▶ [Exercise]
Set down the lines of the data exactly, starting at the first and stopping after the line containing "## Step 2: The state with spin–orbit coupling".

***

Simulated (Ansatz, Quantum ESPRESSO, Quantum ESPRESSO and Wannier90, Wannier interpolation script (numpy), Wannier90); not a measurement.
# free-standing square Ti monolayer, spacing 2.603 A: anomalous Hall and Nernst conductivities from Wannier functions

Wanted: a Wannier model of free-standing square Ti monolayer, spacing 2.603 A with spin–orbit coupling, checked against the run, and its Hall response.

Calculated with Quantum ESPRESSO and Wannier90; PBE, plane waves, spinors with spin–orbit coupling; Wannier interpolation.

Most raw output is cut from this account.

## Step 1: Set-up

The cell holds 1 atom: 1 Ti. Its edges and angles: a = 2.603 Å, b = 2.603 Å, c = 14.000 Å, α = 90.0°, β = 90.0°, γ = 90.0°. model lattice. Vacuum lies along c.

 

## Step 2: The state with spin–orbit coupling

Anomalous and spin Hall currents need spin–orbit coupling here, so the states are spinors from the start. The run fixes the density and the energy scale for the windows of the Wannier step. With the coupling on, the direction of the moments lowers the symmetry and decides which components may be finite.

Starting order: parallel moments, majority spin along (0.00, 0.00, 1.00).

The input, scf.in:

***

▶ [Task response]
Simulated (Ansatz, Quantum ESPRESSO, Quantum ESPRESSO and Wannier90, Wannier interpolation script (numpy), Wannier90); not a measurement.
# free-standing square Ti monolayer, spacing 2.603 A: anomalous Hall and Nernst conductivities from Wannier functions

Wanted: a Wannier model of free-standing square Ti monolayer, spacing 2.603 A with spin–orbit coupling, checked against the run, and its Hall response.

Calculated with Quantum ESPRESSO and Wannier90; PBE, plane waves, spinors with spin–orbit coupling; Wannier interpolation.

Most raw output is cut from this account.

## Step 1: Set-up

The cell holds 1 atom: 1 Ti. Its edges and angles: a = 2.603 Å, b = 2.603 Å, c = 14.000 Å, α = 90.0°, β = 90.0°, γ = 90.0°. model lattice. Vacuum lies along c.

 

## Step 2: The state with spin–orbit coupling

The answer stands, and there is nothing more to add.